Supplied records:
· · · · ·

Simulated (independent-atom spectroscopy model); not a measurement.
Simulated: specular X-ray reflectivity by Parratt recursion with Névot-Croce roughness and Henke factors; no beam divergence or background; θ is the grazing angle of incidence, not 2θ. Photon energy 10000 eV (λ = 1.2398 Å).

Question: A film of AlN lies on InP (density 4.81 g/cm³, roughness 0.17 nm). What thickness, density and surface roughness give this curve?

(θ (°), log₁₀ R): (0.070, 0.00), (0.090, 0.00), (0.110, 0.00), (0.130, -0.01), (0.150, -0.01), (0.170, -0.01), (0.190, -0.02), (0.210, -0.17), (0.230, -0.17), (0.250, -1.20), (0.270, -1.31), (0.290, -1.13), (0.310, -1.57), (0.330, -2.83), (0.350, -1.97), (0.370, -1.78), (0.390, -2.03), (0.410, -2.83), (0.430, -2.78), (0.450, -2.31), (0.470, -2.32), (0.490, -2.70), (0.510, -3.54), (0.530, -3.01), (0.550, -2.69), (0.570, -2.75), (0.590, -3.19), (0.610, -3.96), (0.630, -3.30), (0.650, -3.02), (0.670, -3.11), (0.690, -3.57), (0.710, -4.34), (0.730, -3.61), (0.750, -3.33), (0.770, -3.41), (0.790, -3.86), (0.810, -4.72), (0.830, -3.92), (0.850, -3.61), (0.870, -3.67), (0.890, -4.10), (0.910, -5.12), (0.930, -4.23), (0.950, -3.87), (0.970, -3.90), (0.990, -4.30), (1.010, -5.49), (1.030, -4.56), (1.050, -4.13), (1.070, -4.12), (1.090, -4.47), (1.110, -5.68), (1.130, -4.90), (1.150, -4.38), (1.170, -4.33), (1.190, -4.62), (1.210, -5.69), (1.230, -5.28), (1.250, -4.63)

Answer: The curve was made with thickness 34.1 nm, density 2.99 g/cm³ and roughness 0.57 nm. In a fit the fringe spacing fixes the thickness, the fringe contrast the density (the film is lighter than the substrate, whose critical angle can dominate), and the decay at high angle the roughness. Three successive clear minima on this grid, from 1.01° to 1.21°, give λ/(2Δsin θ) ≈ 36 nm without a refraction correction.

· · · · ·

Assignment:
What do the lines above say from the one containing "Question: A film" down to the one containing "(θ (°), log₁₀"? Return them exactly, both end lines included, and only them.

Exercise answer:
Question: A film of AlN lies on InP (density 4.81 g/cm³, roughness 0.17 nm). What thickness, density and surface roughness give this curve?

(θ (°), log₁₀ R): (0.070, 0.00), (0.090, 0.00), (0.110, 0.00), (0.130, -0.01), (0.150, -0.01), (0.170, -0.01), (0.190, -0.02), (0.210, -0.17), (0.230, -0.17), (0.250, -1.20), (0.270, -1.31), (0.290, -1.13), (0.310, -1.57), (0.330, -2.83), (0.350, -1.97), (0.370, -1.78), (0.390, -2.03), (0.410, -2.83), (0.430, -2.78), (0.450, -2.31), (0.470, -2.32), (0.490, -2.70), (0.510, -3.54), (0.530, -3.01), (0.550, -2.69), (0.570, -2.75), (0.590, -3.19), (0.610, -3.96), (0.630, -3.30), (0.650, -3.02), (0.670, -3.11), (0.690, -3.57), (0.710, -4.34), (0.730, -3.61), (0.750, -3.33), (0.770, -3.41), (0.790, -3.86), (0.810, -4.72), (0.830, -3.92), (0.850, -3.61), (0.870, -3.67), (0.890, -4.10), (0.910, -5.12), (0.930, -4.23), (0.950, -3.87), (0.970, -3.90), (0.990, -4.30), (1.010, -5.49), (1.030, -4.56), (1.050, -4.13), (1.070, -4.12), (1.090, -4.47), (1.110, -5.68), (1.130, -4.90), (1.150, -4.38), (1.170, -4.33), (1.190, -4.62), (1.210, -5.69), (1.230, -5.28), (1.250, -4.63)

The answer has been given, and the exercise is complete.